BRIEF
As soon as the line containing "# Run report: AgClF" appears in the material below, start returning lines exactly, and end with the line containing "Fig. 2: Frames".

MATERIAL PROVIDED
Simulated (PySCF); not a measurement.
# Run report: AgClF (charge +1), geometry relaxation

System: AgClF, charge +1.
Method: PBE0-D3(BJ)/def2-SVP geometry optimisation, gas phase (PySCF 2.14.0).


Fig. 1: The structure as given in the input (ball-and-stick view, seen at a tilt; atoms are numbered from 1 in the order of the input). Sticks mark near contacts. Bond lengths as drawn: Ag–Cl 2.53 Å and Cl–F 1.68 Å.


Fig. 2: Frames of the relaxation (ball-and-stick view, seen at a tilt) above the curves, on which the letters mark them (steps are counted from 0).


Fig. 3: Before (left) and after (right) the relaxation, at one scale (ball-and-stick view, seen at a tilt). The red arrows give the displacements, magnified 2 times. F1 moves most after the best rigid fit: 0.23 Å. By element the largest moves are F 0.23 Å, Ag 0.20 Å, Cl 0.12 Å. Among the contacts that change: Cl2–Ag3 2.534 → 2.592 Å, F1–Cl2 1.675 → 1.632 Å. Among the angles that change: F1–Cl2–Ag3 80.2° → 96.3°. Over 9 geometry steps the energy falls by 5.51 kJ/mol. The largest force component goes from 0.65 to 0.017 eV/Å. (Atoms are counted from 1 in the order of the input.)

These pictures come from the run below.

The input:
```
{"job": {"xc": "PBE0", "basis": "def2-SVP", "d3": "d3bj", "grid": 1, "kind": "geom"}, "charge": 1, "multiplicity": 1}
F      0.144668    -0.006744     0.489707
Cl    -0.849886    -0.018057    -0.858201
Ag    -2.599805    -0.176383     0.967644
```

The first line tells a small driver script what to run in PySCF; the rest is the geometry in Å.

RESPONSE AREA
# Run report: AgClF (charge +1), geometry relaxation

System: AgClF, charge +1.
Method: PBE0-D3(BJ)/def2-SVP geometry optimisation, gas phase (PySCF 2.14.0).


Fig. 1: The structure as given in the input (ball-and-stick view, seen at a tilt; atoms are numbered from 1 in the order of the input). Sticks mark near contacts. Bond lengths as drawn: Ag–Cl 2.53 Å and Cl–F 1.68 Å.


Fig. 2: Frames of the relaxation (ball-and-stick view, seen at a tilt) above the curves, on which the letters mark them (steps are counted from 0).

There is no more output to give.